Work order: Copy the data exactly from the line that contains "# One pattern, four candidates" through the line that contains "The powder pattern", keeping both end lines and leaving out everything else.

-- Dataset content follows --
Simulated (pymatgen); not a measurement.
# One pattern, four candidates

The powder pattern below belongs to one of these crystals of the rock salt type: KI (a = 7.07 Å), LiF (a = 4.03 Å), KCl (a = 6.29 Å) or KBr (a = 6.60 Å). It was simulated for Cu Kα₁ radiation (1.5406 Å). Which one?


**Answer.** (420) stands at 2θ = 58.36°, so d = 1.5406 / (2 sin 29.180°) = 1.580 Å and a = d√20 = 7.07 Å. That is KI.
-- Dataset content concluded --

Task result:
# One pattern, four candidates

The powder pattern below belongs to one of these crystals of the rock salt type: KI (a = 7.07 Å), LiF (a = 4.03 Å), KCl (a = 6.29 Å) or KBr (a = 6.60 Å). It was simulated for Cu Kα₁ radiation (1.5406 Å). Which one?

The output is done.